* Work order:
Exact copies of all the entries are needed.

* * * * * * *

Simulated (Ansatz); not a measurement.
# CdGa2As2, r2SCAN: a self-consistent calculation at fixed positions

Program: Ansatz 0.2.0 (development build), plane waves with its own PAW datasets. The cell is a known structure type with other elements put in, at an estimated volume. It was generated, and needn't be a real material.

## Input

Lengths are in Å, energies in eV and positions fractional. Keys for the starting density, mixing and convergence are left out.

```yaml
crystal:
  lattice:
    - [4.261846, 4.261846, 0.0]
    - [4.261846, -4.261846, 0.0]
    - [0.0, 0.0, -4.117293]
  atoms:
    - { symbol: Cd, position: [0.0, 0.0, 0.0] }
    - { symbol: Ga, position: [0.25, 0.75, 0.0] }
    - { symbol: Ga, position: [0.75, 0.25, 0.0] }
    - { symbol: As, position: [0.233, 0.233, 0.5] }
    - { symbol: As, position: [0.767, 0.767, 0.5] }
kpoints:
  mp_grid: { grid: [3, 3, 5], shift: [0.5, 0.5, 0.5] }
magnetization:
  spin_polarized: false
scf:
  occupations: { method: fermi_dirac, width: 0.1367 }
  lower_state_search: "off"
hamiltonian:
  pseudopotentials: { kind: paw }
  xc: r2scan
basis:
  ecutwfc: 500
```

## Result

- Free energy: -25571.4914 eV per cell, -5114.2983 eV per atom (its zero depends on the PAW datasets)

* * * * * * *

* Task answer:
Simulated (Ansatz); not a measurement.
# CdGa2As2, r2SCAN: a self-consistent calculation at fixed positions

Program: Ansatz 0.2.0 (development build), plane waves with its own PAW datasets. The cell is a known structure type with other elements put in, at an estimated volume. It was generated, and needn't be a real material.

## Input

Lengths are in Å, energies in eV and positions fractional. Keys for the starting density, mixing and convergence are left out.

```yaml
crystal:
  lattice:
    - [4.261846, 4.261846, 0.0]
    - [4.261846, -4.261846, 0.0]
    - [0.0, 0.0, -4.117293]
  atoms:
    - { symbol: Cd, position: [0.0, 0.0, 0.0] }
    - { symbol: Ga, position: [0.25, 0.75, 0.0] }
    - { symbol: Ga, position: [0.75, 0.25, 0.0] }
    - { symbol: As, position: [0.233, 0.233, 0.5] }
    - { symbol: As, position: [0.767, 0.767, 0.5] }
kpoints:
  mp_grid: { grid: [3, 3, 5], shift: [0.5, 0.5, 0.5] }
magnetization:
  spin_polarized: false
scf:
  occupations: { method: fermi_dirac, width: 0.1367 }
  lower_state_search: "off"
hamiltonian:
  pseudopotentials: { kind: paw }
  xc: r2scan
basis:
  ecutwfc: 500
```

## Result

- Free energy: -25571.4914 eV per cell, -5114.2983 eV per atom (its zero depends on the PAW datasets)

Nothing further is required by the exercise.